------------------------------------
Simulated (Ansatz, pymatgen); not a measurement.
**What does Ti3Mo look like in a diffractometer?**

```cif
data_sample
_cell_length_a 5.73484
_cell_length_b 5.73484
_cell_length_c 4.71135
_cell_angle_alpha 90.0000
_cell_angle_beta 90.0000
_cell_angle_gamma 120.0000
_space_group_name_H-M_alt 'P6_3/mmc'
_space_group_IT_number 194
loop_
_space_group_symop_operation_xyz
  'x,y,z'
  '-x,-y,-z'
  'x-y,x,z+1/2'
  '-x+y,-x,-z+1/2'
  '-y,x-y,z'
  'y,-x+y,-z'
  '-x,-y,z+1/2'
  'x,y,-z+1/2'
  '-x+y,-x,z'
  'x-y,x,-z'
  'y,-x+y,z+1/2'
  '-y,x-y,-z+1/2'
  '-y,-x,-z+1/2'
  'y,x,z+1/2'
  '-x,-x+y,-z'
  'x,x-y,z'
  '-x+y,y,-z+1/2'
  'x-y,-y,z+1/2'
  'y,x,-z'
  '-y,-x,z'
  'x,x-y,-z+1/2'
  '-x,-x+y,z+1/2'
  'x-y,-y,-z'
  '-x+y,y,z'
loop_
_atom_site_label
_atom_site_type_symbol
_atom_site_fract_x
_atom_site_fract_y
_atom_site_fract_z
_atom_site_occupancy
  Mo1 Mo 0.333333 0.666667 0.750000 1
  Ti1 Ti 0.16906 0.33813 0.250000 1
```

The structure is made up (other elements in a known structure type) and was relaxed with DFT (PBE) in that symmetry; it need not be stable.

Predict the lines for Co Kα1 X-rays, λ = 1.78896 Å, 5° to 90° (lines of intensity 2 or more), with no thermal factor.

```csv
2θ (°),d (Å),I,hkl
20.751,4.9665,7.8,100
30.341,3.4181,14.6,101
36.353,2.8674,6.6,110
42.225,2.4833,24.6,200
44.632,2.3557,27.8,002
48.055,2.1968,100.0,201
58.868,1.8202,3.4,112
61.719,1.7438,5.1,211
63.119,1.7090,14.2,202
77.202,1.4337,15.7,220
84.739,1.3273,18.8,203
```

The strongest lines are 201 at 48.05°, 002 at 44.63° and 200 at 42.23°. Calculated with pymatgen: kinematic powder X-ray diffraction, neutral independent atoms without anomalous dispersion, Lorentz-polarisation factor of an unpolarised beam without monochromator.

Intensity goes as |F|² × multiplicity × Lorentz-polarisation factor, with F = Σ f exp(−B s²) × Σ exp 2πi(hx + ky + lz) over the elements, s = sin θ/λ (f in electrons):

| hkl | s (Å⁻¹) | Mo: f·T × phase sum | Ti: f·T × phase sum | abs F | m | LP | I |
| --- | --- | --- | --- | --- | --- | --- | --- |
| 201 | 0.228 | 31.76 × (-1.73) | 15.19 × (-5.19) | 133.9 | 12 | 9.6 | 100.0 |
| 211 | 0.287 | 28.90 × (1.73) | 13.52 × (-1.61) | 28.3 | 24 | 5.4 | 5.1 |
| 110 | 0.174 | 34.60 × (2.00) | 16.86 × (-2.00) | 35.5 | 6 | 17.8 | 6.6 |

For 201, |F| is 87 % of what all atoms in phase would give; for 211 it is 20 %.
------------------------------------

▸ Requirement
Repeat the entries verbatim through the line with "9.6 | 100.0 |".

▸ Task output
Simulated (Ansatz, pymatgen); not a measurement.
**What does Ti3Mo look like in a diffractometer?**

```cif
data_sample
_cell_length_a 5.73484
_cell_length_b 5.73484
_cell_length_c 4.71135
_cell_angle_alpha 90.0000
_cell_angle_beta 90.0000
_cell_angle_gamma 120.0000
_space_group_name_H-M_alt 'P6_3/mmc'
_space_group_IT_number 194
loop_
_space_group_symop_operation_xyz
  'x,y,z'
  '-x,-y,-z'
  'x-y,x,z+1/2'
  '-x+y,-x,-z+1/2'
  '-y,x-y,z'
  'y,-x+y,-z'
  '-x,-y,z+1/2'
  'x,y,-z+1/2'
  '-x+y,-x,z'
  'x-y,x,-z'
  'y,-x+y,z+1/2'
  '-y,x-y,-z+1/2'
  '-y,-x,-z+1/2'
  'y,x,z+1/2'
  '-x,-x+y,-z'
  'x,x-y,z'
  '-x+y,y,-z+1/2'
  'x-y,-y,z+1/2'
  'y,x,-z'
  '-y,-x,z'
  'x,x-y,-z+1/2'
  '-x,-x+y,z+1/2'
  'x-y,-y,-z'
  '-x+y,y,z'
loop_
_atom_site_label
_atom_site_type_symbol
_atom_site_fract_x
_atom_site_fract_y
_atom_site_fract_z
_atom_site_occupancy
  Mo1 Mo 0.333333 0.666667 0.750000 1
  Ti1 Ti 0.16906 0.33813 0.250000 1
```

The structure is made up (other elements in a known structure type) and was relaxed with DFT (PBE) in that symmetry; it need not be stable.

Predict the lines for Co Kα1 X-rays, λ = 1.78896 Å, 5° to 90° (lines of intensity 2 or more), with no thermal factor.

```csv
2θ (°),d (Å),I,hkl
20.751,4.9665,7.8,100
30.341,3.4181,14.6,101
36.353,2.8674,6.6,110
42.225,2.4833,24.6,200
44.632,2.3557,27.8,002
48.055,2.1968,100.0,201
58.868,1.8202,3.4,112
61.719,1.7438,5.1,211
63.119,1.7090,14.2,202
77.202,1.4337,15.7,220
84.739,1.3273,18.8,203
```

The strongest lines are 201 at 48.05°, 002 at 44.63° and 200 at 42.23°. Calculated with pymatgen: kinematic powder X-ray diffraction, neutral independent atoms without anomalous dispersion, Lorentz-polarisation factor of an unpolarised beam without monochromator.

Intensity goes as |F|² × multiplicity × Lorentz-polarisation factor, with F = Σ f exp(−B s²) × Σ exp 2πi(hx + ky + lz) over the elements, s = sin θ/λ (f in electrons):

| hkl | s (Å⁻¹) | Mo: f·T × phase sum | Ti: f·T × phase sum | abs F | m | LP | I |
| --- | --- | --- | --- | --- | --- | --- | --- |
| 201 | 0.228 | 31.76 × (-1.73) | 15.19 × (-5.19) | 133.9 | 12 | 9.6 | 100.0 |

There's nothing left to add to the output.